## Exercise
The whole listing, from first line to last: copy it exactly.

## Records shown
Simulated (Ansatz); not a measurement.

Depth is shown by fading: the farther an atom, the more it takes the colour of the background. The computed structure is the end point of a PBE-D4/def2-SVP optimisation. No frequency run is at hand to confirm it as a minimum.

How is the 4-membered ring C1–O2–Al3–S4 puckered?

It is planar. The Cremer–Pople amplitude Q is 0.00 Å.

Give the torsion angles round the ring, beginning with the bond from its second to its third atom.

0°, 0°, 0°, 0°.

## Task output
Simulated (Ansatz); not a measurement.

Depth is shown by fading: the farther an atom, the more it takes the colour of the background. The computed structure is the end point of a PBE-D4/def2-SVP optimisation. No frequency run is at hand to confirm it as a minimum.

How is the 4-membered ring C1–O2–Al3–S4 puckered?

It is planar. The Cremer–Pople amplitude Q is 0.00 Å.

Give the torsion angles round the ring, beginning with the bond from its second to its third atom.

0°, 0°, 0°, 0°.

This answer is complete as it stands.